* Dataset:
◇ ◇ ◇ ◇ ◇ ◇ ◇
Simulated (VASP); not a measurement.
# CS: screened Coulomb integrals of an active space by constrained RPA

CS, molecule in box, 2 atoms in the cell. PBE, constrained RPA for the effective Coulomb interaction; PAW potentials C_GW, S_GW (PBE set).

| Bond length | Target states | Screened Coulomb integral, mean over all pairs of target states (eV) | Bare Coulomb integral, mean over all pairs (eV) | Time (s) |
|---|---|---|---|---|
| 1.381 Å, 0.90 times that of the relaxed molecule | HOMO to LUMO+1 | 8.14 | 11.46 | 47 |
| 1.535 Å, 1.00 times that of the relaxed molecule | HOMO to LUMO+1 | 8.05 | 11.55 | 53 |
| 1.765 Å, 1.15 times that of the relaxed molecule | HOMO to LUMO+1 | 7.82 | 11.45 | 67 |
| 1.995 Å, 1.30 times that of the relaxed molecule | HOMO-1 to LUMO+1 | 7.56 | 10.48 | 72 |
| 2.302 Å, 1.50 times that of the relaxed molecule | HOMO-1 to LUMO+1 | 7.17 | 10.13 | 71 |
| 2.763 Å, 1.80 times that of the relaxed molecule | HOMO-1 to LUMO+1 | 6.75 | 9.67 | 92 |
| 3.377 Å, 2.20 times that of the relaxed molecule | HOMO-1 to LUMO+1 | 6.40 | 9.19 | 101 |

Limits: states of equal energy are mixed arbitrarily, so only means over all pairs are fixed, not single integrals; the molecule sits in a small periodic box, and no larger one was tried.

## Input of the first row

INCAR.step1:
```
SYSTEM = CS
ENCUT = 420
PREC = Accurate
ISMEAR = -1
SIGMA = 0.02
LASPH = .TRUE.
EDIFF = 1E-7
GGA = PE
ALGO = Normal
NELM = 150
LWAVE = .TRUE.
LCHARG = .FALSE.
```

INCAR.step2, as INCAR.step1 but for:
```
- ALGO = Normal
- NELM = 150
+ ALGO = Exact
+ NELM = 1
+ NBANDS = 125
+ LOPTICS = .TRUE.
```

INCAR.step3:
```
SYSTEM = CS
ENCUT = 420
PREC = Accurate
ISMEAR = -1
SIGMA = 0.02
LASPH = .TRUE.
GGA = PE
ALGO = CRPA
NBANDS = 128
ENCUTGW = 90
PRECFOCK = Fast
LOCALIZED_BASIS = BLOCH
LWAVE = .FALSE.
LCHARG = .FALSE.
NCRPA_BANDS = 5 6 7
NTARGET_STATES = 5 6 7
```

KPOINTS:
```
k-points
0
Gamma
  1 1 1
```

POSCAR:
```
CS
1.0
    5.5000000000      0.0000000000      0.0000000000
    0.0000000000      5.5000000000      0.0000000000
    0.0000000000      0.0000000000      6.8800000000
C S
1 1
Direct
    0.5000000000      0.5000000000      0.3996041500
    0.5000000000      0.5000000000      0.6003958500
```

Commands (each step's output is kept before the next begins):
◇ ◇ ◇ ◇ ◇ ◇ ◇

* Work task: The lines from the beginning of the records through the line containing "11.45 | 67 |" should be reproduced exactly. Include nothing else.

* Task solution:
Simulated (VASP); not a measurement.
# CS: screened Coulomb integrals of an active space by constrained RPA

CS, molecule in box, 2 atoms in the cell. PBE, constrained RPA for the effective Coulomb interaction; PAW potentials C_GW, S_GW (PBE set).

| Bond length | Target states | Screened Coulomb integral, mean over all pairs of target states (eV) | Bare Coulomb integral, mean over all pairs (eV) | Time (s) |
|---|---|---|---|---|
| 1.381 Å, 0.90 times that of the relaxed molecule | HOMO to LUMO+1 | 8.14 | 11.46 | 47 |
| 1.535 Å, 1.00 times that of the relaxed molecule | HOMO to LUMO+1 | 8.05 | 11.55 | 53 |
| 1.765 Å, 1.15 times that of the relaxed molecule | HOMO to LUMO+1 | 7.82 | 11.45 | 67 |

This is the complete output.